*** Begin section ***

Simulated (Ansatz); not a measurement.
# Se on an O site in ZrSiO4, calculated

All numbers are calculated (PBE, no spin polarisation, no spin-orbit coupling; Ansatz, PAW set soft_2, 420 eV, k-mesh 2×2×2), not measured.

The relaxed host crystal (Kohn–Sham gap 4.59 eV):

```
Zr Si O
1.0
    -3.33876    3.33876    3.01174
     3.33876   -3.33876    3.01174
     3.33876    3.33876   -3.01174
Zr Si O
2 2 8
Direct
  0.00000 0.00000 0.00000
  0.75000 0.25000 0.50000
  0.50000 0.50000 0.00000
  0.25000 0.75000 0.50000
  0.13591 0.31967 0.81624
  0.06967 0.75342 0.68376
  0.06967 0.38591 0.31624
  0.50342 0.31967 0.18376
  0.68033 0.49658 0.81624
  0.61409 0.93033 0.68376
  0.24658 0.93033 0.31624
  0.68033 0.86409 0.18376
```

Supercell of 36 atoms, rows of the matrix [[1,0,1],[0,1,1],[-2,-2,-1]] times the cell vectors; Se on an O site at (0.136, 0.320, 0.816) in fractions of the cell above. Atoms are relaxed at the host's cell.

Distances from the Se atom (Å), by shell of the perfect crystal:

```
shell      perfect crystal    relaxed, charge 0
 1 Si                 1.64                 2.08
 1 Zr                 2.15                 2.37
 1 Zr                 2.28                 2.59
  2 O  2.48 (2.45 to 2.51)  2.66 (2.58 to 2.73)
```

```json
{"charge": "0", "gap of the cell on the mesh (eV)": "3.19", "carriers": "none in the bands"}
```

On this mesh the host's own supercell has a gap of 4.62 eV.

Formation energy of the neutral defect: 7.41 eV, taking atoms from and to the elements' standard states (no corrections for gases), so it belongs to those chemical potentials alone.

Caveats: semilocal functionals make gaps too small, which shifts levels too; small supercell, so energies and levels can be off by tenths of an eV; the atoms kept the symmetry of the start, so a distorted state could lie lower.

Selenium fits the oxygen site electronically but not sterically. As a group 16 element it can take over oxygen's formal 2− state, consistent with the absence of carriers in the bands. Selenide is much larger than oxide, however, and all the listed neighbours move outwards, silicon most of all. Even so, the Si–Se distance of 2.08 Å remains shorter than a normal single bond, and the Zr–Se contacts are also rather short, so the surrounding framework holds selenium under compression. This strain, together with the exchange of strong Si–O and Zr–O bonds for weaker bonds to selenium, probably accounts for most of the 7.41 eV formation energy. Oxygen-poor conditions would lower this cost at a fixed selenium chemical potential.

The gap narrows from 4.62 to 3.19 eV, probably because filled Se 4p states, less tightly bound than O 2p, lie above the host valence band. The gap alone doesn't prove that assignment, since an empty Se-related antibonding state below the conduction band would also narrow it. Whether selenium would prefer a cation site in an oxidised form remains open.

*** End section ***

» ASSIGNMENT
Every line above from the line with "The relaxed host" to the line with "Formation energy of", inclusive, must be returned exactly; no other line belongs in the reply.

» EXERCISE SOLUTION
The relaxed host crystal (Kohn–Sham gap 4.59 eV):

```
Zr Si O
1.0
    -3.33876    3.33876    3.01174
     3.33876   -3.33876    3.01174
     3.33876    3.33876   -3.01174
Zr Si O
2 2 8
Direct
  0.00000 0.00000 0.00000
  0.75000 0.25000 0.50000
  0.50000 0.50000 0.00000
  0.25000 0.75000 0.50000
  0.13591 0.31967 0.81624
  0.06967 0.75342 0.68376
  0.06967 0.38591 0.31624
  0.50342 0.31967 0.18376
  0.68033 0.49658 0.81624
  0.61409 0.93033 0.68376
  0.24658 0.93033 0.31624
  0.68033 0.86409 0.18376
```

Supercell of 36 atoms, rows of the matrix [[1,0,1],[0,1,1],[-2,-2,-1]] times the cell vectors; Se on an O site at (0.136, 0.320, 0.816) in fractions of the cell above. Atoms are relaxed at the host's cell.

Distances from the Se atom (Å), by shell of the perfect crystal:

```
shell      perfect crystal    relaxed, charge 0
 1 Si                 1.64                 2.08
 1 Zr                 2.15                 2.37
 1 Zr                 2.28                 2.59
  2 O  2.48 (2.45 to 2.51)  2.66 (2.58 to 2.73)
```

```json
{"charge": "0", "gap of the cell on the mesh (eV)": "3.19", "carriers": "none in the bands"}
```

On this mesh the host's own supercell has a gap of 4.62 eV.

Formation energy of the neutral defect: 7.41 eV, taking atoms from and to the elements' standard states (no corrections for gases), so it belongs to those chemical potentials alone.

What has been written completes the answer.